#### WORK ITEM
Your answer must consist of exactly the lines below, starting with the line with "On the command" and going on through the line with "What time and", and nothing else.

#### RECORDS PROVIDED
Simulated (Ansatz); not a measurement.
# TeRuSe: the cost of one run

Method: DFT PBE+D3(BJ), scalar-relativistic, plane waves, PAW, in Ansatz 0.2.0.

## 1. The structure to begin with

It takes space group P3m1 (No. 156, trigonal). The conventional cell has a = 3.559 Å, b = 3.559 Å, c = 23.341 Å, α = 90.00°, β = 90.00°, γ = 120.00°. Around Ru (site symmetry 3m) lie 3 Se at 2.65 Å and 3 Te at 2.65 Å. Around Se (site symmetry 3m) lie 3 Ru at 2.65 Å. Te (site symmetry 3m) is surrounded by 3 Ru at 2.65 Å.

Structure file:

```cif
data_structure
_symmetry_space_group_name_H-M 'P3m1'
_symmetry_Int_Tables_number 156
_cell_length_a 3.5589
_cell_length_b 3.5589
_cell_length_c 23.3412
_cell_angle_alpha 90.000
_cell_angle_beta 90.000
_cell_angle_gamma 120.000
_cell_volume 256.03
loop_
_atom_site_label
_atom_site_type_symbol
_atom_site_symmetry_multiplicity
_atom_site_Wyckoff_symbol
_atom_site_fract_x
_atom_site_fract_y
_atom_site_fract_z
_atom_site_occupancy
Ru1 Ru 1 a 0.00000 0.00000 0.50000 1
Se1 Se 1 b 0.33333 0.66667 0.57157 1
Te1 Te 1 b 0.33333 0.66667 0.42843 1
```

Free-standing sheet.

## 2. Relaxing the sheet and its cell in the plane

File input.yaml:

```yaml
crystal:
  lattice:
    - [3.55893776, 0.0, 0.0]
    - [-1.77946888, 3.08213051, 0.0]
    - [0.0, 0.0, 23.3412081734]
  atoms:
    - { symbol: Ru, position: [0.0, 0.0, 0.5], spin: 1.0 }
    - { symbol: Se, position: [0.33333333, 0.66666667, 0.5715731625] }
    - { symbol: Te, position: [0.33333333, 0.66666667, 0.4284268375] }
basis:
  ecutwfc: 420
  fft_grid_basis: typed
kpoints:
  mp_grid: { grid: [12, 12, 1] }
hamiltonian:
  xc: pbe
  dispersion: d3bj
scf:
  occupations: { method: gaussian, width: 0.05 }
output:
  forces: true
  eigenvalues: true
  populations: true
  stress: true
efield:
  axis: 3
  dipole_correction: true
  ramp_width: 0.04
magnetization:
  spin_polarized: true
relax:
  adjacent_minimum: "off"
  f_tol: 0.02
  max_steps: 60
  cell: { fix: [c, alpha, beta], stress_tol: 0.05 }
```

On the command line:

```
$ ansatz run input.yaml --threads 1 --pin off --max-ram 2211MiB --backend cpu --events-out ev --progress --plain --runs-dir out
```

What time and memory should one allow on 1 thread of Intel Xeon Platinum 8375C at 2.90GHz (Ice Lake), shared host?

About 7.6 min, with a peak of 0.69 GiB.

#### EXPECTED ANSWER
On the command line:

```
$ ansatz run input.yaml --threads 1 --pin off --max-ram 2211MiB --backend cpu --events-out ev --progress --plain --runs-dir out
```

What time and memory should one allow on 1 thread of Intel Xeon Platinum 8375C at 2.90GHz (Ice Lake), shared host?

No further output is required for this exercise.